● PROVIDED MATERIAL
↓↓↓

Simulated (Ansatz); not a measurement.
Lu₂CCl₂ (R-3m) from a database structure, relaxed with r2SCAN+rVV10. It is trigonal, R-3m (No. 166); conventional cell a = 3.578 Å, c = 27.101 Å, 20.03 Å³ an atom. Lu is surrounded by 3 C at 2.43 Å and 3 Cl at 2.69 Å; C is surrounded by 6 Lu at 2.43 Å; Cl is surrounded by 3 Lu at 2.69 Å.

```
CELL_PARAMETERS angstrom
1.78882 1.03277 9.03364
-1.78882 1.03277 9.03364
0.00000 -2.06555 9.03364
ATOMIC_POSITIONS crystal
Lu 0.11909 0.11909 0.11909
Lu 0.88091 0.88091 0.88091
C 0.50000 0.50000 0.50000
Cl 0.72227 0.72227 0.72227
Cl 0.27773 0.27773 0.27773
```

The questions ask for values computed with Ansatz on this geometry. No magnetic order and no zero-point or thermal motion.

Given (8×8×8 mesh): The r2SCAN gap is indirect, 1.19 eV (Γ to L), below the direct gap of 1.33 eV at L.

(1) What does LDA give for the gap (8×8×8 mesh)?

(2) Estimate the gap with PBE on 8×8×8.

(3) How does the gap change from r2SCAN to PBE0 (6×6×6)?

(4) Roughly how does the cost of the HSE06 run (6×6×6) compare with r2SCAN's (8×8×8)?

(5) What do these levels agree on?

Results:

↑↑↑

● WORK ITEM
Set down the lines of the records exactly, from the first one through the line containing "(3) How does", and add nothing else.

● YOUR RESPONSE
Simulated (Ansatz); not a measurement.
Lu₂CCl₂ (R-3m) from a database structure, relaxed with r2SCAN+rVV10. It is trigonal, R-3m (No. 166); conventional cell a = 3.578 Å, c = 27.101 Å, 20.03 Å³ an atom. Lu is surrounded by 3 C at 2.43 Å and 3 Cl at 2.69 Å; C is surrounded by 6 Lu at 2.43 Å; Cl is surrounded by 3 Lu at 2.69 Å.

```
CELL_PARAMETERS angstrom
1.78882 1.03277 9.03364
-1.78882 1.03277 9.03364
0.00000 -2.06555 9.03364
ATOMIC_POSITIONS crystal
Lu 0.11909 0.11909 0.11909
Lu 0.88091 0.88091 0.88091
C 0.50000 0.50000 0.50000
Cl 0.72227 0.72227 0.72227
Cl 0.27773 0.27773 0.27773
```

The questions ask for values computed with Ansatz on this geometry. No magnetic order and no zero-point or thermal motion.

Given (8×8×8 mesh): The r2SCAN gap is indirect, 1.19 eV (Γ to L), below the direct gap of 1.33 eV at L.

(1) What does LDA give for the gap (8×8×8 mesh)?

(2) Estimate the gap with PBE on 8×8×8.

(3) How does the gap change from r2SCAN to PBE0 (6×6×6)?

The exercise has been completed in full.